[Requirement]: Write out each record a second time, exactly.

[Data provided]:
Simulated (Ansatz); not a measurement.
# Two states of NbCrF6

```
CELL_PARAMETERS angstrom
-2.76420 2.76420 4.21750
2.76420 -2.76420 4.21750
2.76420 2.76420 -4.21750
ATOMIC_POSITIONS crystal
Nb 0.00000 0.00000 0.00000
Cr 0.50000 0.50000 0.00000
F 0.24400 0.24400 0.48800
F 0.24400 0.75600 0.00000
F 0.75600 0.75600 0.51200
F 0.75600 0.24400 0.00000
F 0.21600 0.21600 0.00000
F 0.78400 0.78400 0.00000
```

[Written reply]:
Simulated (Ansatz); not a measurement.
# Two states of NbCrF6

```
CELL_PARAMETERS angstrom
-2.76420 2.76420 4.21750
2.76420 -2.76420 4.21750
2.76420 2.76420 -4.21750
ATOMIC_POSITIONS crystal
Nb 0.00000 0.00000 0.00000
Cr 0.50000 0.50000 0.00000
F 0.24400 0.24400 0.48800
F 0.24400 0.75600 0.00000
F 0.75600 0.75600 0.51200
F 0.75600 0.24400 0.00000
F 0.21600 0.21600 0.00000
F 0.78400 0.78400 0.00000
```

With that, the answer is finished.